Required action =>
In the listing below, repeat exactly every line from the first through the line containing "Summarise the run.", with nothing else.

########################################

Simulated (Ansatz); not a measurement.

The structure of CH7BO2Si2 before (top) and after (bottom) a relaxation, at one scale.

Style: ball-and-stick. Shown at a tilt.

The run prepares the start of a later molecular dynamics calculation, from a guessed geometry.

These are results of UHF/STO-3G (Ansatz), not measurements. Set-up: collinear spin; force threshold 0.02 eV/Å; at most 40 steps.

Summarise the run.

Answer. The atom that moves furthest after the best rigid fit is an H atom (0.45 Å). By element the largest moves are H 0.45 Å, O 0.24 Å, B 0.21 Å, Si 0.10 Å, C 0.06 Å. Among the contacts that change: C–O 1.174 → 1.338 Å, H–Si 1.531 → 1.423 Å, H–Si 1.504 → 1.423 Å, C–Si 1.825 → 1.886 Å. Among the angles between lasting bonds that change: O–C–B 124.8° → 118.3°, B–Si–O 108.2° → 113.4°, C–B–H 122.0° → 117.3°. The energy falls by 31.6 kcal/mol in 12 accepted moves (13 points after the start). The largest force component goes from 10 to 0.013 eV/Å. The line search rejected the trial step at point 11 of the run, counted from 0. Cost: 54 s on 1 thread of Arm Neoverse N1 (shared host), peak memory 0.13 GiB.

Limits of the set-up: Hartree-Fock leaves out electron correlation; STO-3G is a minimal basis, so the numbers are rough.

########################################

Problem solution =>
Simulated (Ansatz); not a measurement.

The structure of CH7BO2Si2 before (top) and after (bottom) a relaxation, at one scale.

Style: ball-and-stick. Shown at a tilt.

The run prepares the start of a later molecular dynamics calculation, from a guessed geometry.

These are results of UHF/STO-3G (Ansatz), not measurements. Set-up: collinear spin; force threshold 0.02 eV/Å; at most 40 steps.

Summarise the run.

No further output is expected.